__GIVEN DATA__:
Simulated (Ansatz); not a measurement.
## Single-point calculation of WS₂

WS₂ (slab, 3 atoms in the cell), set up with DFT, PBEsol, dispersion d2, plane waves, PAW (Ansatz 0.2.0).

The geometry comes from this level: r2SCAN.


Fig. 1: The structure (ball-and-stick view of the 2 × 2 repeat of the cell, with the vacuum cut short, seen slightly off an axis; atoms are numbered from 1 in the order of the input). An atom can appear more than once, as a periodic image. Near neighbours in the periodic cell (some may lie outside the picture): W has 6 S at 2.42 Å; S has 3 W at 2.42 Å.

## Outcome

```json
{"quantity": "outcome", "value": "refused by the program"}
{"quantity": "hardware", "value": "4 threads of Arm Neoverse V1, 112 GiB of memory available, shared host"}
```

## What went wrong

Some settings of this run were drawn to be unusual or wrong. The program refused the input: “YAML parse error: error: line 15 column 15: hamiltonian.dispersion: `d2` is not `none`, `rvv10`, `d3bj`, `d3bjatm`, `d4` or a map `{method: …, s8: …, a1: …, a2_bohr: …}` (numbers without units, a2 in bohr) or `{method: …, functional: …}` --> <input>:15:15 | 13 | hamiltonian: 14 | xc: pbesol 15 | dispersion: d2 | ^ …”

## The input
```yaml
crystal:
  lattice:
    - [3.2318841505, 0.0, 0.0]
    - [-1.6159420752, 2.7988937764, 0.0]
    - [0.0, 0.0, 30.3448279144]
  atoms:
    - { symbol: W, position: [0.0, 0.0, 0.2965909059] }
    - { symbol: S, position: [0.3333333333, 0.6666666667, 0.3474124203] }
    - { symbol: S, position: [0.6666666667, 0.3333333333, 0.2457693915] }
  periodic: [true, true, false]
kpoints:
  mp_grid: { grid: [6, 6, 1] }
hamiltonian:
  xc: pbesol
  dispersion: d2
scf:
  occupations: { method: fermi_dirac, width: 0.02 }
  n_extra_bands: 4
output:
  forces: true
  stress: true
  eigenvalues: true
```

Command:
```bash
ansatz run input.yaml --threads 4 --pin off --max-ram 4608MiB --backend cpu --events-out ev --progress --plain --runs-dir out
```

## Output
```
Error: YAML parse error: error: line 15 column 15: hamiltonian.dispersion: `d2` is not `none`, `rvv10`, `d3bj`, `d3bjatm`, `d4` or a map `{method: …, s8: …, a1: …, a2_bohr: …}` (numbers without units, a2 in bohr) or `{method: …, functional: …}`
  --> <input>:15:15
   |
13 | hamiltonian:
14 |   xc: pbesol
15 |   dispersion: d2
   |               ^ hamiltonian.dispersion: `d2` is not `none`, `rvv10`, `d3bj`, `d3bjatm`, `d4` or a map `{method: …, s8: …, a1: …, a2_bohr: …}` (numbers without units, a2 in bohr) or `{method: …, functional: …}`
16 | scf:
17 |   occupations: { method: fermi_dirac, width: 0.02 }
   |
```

__ACTION ITEM__: Output all lines from the beginning of the data up to the line holding "The geometry comes from this level: r2SCAN.", that line included, exactly as written.

__EXERCISE ANSWER__:
Simulated (Ansatz); not a measurement.
## Single-point calculation of WS₂

WS₂ (slab, 3 atoms in the cell), set up with DFT, PBEsol, dispersion d2, plane waves, PAW (Ansatz 0.2.0).

The geometry comes from this level: r2SCAN.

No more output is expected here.